> **LISTED RECORDS**
*** Begin section ***
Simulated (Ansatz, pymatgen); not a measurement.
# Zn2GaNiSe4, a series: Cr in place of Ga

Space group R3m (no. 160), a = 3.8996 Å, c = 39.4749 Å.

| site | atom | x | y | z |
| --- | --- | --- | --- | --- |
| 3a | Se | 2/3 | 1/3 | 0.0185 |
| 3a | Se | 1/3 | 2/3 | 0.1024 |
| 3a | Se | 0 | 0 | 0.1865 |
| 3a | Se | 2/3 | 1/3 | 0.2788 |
*** End section ***

> **EXERCISE**
Every record must be given again exactly as it was written.

> **WORKED SOLUTION**
Simulated (Ansatz, pymatgen); not a measurement.
# Zn2GaNiSe4, a series: Cr in place of Ga

Space group R3m (no. 160), a = 3.8996 Å, c = 39.4749 Å.

| site | atom | x | y | z |
| --- | --- | --- | --- | --- |
| 3a | Se | 2/3 | 1/3 | 0.0185 |
| 3a | Se | 1/3 | 2/3 | 0.1024 |
| 3a | Se | 0 | 0 | 0.1865 |
| 3a | Se | 2/3 | 1/3 | 0.2788 |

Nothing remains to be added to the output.